○ ○ ○
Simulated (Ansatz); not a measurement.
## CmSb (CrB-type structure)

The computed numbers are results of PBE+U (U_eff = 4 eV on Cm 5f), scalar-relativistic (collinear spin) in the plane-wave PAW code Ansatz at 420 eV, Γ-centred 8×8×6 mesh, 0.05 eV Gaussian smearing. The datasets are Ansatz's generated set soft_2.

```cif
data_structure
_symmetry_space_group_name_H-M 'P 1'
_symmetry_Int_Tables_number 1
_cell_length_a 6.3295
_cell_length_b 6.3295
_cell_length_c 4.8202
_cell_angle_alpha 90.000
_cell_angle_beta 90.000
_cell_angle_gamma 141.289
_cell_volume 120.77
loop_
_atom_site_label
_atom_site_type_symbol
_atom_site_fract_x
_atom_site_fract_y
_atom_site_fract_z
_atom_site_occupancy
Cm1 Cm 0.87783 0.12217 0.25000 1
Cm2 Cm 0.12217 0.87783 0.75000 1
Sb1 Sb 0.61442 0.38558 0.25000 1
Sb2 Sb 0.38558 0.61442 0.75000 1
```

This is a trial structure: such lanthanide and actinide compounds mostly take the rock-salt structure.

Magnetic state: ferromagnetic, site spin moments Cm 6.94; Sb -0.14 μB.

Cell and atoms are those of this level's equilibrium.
○ ○ ○

**Requirement**
Repeat the whole listing, keeping every word exactly as it is.

**Answer space**
Simulated (Ansatz); not a measurement.
## CmSb (CrB-type structure)

The computed numbers are results of PBE+U (U_eff = 4 eV on Cm 5f), scalar-relativistic (collinear spin) in the plane-wave PAW code Ansatz at 420 eV, Γ-centred 8×8×6 mesh, 0.05 eV Gaussian smearing. The datasets are Ansatz's generated set soft_2.

```cif
data_structure
_symmetry_space_group_name_H-M 'P 1'
_symmetry_Int_Tables_number 1
_cell_length_a 6.3295
_cell_length_b 6.3295
_cell_length_c 4.8202
_cell_angle_alpha 90.000
_cell_angle_beta 90.000
_cell_angle_gamma 141.289
_cell_volume 120.77
loop_
_atom_site_label
_atom_site_type_symbol
_atom_site_fract_x
_atom_site_fract_y
_atom_site_fract_z
_atom_site_occupancy
Cm1 Cm 0.87783 0.12217 0.25000 1
Cm2 Cm 0.12217 0.87783 0.75000 1
Sb1 Sb 0.61442 0.38558 0.25000 1
Sb2 Sb 0.38558 0.61442 0.75000 1
```

This is a trial structure: such lanthanide and actinide compounds mostly take the rock-salt structure.

Magnetic state: ferromagnetic, site spin moments Cm 6.94; Sb -0.14 μB.

Cell and atoms are those of this level's equilibrium.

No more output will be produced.